■ **STORED DATA**
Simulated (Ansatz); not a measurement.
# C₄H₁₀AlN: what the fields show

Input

■ **WORK TASK**
Would you return all of the data exactly as it stands above?

■ **EXERCISE SOLUTION**
Simulated (Ansatz); not a measurement.
# C₄H₁₀AlN: what the fields show

Input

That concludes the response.